ASSIGNED TASK -> Each entry should be written out once more, exactly as given below.

INFORMATION ->
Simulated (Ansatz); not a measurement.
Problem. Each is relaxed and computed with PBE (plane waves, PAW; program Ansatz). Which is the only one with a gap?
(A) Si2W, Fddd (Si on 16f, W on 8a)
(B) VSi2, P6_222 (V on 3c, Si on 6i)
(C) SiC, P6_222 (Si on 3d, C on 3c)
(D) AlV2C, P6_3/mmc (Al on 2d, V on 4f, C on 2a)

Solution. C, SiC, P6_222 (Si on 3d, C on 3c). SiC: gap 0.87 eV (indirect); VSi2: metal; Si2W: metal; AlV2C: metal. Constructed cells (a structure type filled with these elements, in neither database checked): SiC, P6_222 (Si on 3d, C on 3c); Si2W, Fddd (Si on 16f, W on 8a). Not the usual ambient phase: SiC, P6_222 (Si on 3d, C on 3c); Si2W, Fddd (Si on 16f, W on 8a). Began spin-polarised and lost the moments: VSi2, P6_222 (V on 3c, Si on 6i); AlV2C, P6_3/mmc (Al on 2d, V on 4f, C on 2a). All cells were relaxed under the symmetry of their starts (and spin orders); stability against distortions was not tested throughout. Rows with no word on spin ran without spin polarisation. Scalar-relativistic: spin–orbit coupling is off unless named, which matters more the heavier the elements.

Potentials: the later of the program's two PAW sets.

SOLUTION ->
Simulated (Ansatz); not a measurement.
Problem. Each is relaxed and computed with PBE (plane waves, PAW; program Ansatz). Which is the only one with a gap?
(A) Si2W, Fddd (Si on 16f, W on 8a)
(B) VSi2, P6_222 (V on 3c, Si on 6i)
(C) SiC, P6_222 (Si on 3d, C on 3c)
(D) AlV2C, P6_3/mmc (Al on 2d, V on 4f, C on 2a)

Solution. C, SiC, P6_222 (Si on 3d, C on 3c). SiC: gap 0.87 eV (indirect); VSi2: metal; Si2W: metal; AlV2C: metal. Constructed cells (a structure type filled with these elements, in neither database checked): SiC, P6_222 (Si on 3d, C on 3c); Si2W, Fddd (Si on 16f, W on 8a). Not the usual ambient phase: SiC, P6_222 (Si on 3d, C on 3c); Si2W, Fddd (Si on 16f, W on 8a). Began spin-polarised and lost the moments: VSi2, P6_222 (V on 3c, Si on 6i); AlV2C, P6_3/mmc (Al on 2d, V on 4f, C on 2a). All cells were relaxed under the symmetry of their starts (and spin orders); stability against distortions was not tested throughout. Rows with no word on spin ran without spin polarisation. Scalar-relativistic: spin–orbit coupling is off unless named, which matters more the heavier the elements.

Potentials: the later of the program's two PAW sets.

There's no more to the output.